- [Assigned task]: Reproduce the records precisely. Every line should be included.

- [Given records]:
[Start of Attachment]

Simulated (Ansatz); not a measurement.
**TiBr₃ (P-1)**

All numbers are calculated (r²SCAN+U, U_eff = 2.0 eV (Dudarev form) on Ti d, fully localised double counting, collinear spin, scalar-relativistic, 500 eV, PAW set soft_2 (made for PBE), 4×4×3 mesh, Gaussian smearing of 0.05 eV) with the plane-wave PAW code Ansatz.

[End of Attachment]

- [Answer box]:
Simulated (Ansatz); not a measurement.
**TiBr₃ (P-1)**

All numbers are calculated (r²SCAN+U, U_eff = 2.0 eV (Dudarev form) on Ti d, fully localised double counting, collinear spin, scalar-relativistic, 500 eV, PAW set soft_2 (made for PBE), 4×4×3 mesh, Gaussian smearing of 0.05 eV) with the plane-wave PAW code Ansatz.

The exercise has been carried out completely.